Activity
Send every record back word for word.

Listed entries
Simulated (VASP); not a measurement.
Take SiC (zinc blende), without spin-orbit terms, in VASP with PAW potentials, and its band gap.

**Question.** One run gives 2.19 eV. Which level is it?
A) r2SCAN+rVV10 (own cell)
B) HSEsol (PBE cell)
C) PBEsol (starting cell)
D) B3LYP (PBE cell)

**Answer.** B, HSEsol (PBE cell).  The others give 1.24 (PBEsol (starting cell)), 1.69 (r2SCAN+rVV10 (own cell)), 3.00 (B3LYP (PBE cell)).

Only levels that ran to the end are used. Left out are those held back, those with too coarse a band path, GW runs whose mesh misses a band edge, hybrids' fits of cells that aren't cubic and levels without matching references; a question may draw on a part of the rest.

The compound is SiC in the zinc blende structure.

Written answer
Simulated (VASP); not a measurement.
Take SiC (zinc blende), without spin-orbit terms, in VASP with PAW potentials, and its band gap.

**Question.** One run gives 2.19 eV. Which level is it?
A) r2SCAN+rVV10 (own cell)
B) HSEsol (PBE cell)
C) PBEsol (starting cell)
D) B3LYP (PBE cell)

**Answer.** B, HSEsol (PBE cell).  The others give 1.24 (PBEsol (starting cell)), 1.69 (r2SCAN+rVV10 (own cell)), 3.00 (B3LYP (PBE cell)).

Only levels that ran to the end are used. Left out are those held back, those with too coarse a band path, GW runs whose mesh misses a band edge, hybrids' fits of cells that aren't cubic and levels without matching references; a question may draw on a part of the rest.

The compound is SiC in the zinc blende structure.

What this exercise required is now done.